### Work instruction
Reproduce every line of the material, exactly as given.

----------
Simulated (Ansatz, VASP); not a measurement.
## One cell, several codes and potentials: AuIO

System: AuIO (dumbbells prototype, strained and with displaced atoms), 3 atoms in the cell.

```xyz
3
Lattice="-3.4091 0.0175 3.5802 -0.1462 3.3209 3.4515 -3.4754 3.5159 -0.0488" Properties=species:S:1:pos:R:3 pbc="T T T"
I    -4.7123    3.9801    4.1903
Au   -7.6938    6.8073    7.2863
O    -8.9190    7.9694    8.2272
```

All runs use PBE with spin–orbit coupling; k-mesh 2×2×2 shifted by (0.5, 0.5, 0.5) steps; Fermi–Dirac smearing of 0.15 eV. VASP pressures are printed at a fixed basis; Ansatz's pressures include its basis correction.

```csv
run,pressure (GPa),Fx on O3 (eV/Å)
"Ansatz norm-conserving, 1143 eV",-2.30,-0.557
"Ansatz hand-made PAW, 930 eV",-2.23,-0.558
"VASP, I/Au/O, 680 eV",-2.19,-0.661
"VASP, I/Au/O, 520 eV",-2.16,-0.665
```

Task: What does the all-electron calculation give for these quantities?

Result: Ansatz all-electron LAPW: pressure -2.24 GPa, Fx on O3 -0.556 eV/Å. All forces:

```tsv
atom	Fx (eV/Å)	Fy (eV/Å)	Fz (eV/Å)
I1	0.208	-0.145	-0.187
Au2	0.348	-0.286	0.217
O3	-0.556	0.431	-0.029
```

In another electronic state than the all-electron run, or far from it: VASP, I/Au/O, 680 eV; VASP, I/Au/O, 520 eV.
----------

### Exercise output
Simulated (Ansatz, VASP); not a measurement.
## One cell, several codes and potentials: AuIO

System: AuIO (dumbbells prototype, strained and with displaced atoms), 3 atoms in the cell.

```xyz
3
Lattice="-3.4091 0.0175 3.5802 -0.1462 3.3209 3.4515 -3.4754 3.5159 -0.0488" Properties=species:S:1:pos:R:3 pbc="T T T"
I    -4.7123    3.9801    4.1903
Au   -7.6938    6.8073    7.2863
O    -8.9190    7.9694    8.2272
```

All runs use PBE with spin–orbit coupling; k-mesh 2×2×2 shifted by (0.5, 0.5, 0.5) steps; Fermi–Dirac smearing of 0.15 eV. VASP pressures are printed at a fixed basis; Ansatz's pressures include its basis correction.

```csv
run,pressure (GPa),Fx on O3 (eV/Å)
"Ansatz norm-conserving, 1143 eV",-2.30,-0.557
"Ansatz hand-made PAW, 930 eV",-2.23,-0.558
"VASP, I/Au/O, 680 eV",-2.19,-0.661
"VASP, I/Au/O, 520 eV",-2.16,-0.665
```

Task: What does the all-electron calculation give for these quantities?

Result: Ansatz all-electron LAPW: pressure -2.24 GPa, Fx on O3 -0.556 eV/Å. All forces:

```tsv
atom	Fx (eV/Å)	Fy (eV/Å)	Fz (eV/Å)
I1	0.208	-0.145	-0.187
Au2	0.348	-0.286	0.217
O3	-0.556	0.431	-0.029
```

In another electronic state than the all-electron run, or far from it: VASP, I/Au/O, 680 eV; VASP, I/Au/O, 520 eV.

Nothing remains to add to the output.